EXTRACTED ENTRIES -
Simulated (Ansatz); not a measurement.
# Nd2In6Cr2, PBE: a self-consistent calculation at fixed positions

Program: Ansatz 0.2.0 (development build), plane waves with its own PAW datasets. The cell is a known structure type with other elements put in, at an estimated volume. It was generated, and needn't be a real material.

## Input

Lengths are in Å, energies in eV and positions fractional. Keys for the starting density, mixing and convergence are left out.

WORK ORDER - Copy the entries word for word. Start at the first line and end with the line containing "Program: Ansatz 0.2.0".

YOUR SOLUTION -
Simulated (Ansatz); not a measurement.
# Nd2In6Cr2, PBE: a self-consistent calculation at fixed positions

Program: Ansatz 0.2.0 (development build), plane waves with its own PAW datasets. The cell is a known structure type with other elements put in, at an estimated volume. It was generated, and needn't be a real material.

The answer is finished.